A complete, exact retyping of the data below is required.

--- START ---

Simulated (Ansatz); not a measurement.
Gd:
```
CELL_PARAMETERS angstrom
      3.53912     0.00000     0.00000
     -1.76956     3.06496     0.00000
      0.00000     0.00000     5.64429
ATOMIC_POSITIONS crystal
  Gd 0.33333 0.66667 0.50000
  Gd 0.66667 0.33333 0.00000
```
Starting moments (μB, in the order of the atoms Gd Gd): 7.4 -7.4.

--- END ---

→ RESPONSE BOX:
Simulated (Ansatz); not a measurement.
Gd:
```
CELL_PARAMETERS angstrom
      3.53912     0.00000     0.00000
     -1.76956     3.06496     0.00000
      0.00000     0.00000     5.64429
ATOMIC_POSITIONS crystal
  Gd 0.33333 0.66667 0.50000
  Gd 0.66667 0.33333 0.00000
```
Starting moments (μB, in the order of the atoms Gd Gd): 7.4 -7.4.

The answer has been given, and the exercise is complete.